-- Action item --
For the records below, output each line exactly as it appears, from the first through the line with "The smearing width".

-- Information supplied --
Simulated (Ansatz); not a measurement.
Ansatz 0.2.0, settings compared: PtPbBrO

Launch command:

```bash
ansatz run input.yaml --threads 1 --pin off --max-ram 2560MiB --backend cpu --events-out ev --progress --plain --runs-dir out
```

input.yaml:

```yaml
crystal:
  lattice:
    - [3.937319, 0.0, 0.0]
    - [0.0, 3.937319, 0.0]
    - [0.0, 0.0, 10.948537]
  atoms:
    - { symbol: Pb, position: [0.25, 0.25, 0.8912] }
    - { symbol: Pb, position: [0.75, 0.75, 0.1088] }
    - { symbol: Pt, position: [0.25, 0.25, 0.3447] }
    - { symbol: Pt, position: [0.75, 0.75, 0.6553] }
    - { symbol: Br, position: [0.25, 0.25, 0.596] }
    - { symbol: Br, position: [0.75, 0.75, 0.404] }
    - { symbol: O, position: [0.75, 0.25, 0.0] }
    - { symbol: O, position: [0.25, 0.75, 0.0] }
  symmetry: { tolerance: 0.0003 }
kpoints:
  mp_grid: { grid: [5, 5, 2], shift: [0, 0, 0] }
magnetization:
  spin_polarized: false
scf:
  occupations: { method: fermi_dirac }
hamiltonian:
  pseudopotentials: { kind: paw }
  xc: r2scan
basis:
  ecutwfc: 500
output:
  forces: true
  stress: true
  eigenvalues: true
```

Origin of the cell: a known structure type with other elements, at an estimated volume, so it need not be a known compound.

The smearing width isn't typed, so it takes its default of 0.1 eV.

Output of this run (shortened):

-- Response --
Simulated (Ansatz); not a measurement.
Ansatz 0.2.0, settings compared: PtPbBrO

Launch command:

```bash
ansatz run input.yaml --threads 1 --pin off --max-ram 2560MiB --backend cpu --events-out ev --progress --plain --runs-dir out
```

input.yaml:

```yaml
crystal:
  lattice:
    - [3.937319, 0.0, 0.0]
    - [0.0, 3.937319, 0.0]
    - [0.0, 0.0, 10.948537]
  atoms:
    - { symbol: Pb, position: [0.25, 0.25, 0.8912] }
    - { symbol: Pb, position: [0.75, 0.75, 0.1088] }
    - { symbol: Pt, position: [0.25, 0.25, 0.3447] }
    - { symbol: Pt, position: [0.75, 0.75, 0.6553] }
    - { symbol: Br, position: [0.25, 0.25, 0.596] }
    - { symbol: Br, position: [0.75, 0.75, 0.404] }
    - { symbol: O, position: [0.75, 0.25, 0.0] }
    - { symbol: O, position: [0.25, 0.75, 0.0] }
  symmetry: { tolerance: 0.0003 }
kpoints:
  mp_grid: { grid: [5, 5, 2], shift: [0, 0, 0] }
magnetization:
  spin_polarized: false
scf:
  occupations: { method: fermi_dirac }
hamiltonian:
  pseudopotentials: { kind: paw }
  xc: r2scan
basis:
  ecutwfc: 500
output:
  forces: true
  stress: true
  eigenvalues: true
```

Origin of the cell: a known structure type with other elements, at an estimated volume, so it need not be a known compound.

The smearing width isn't typed, so it takes its default of 0.1 eV.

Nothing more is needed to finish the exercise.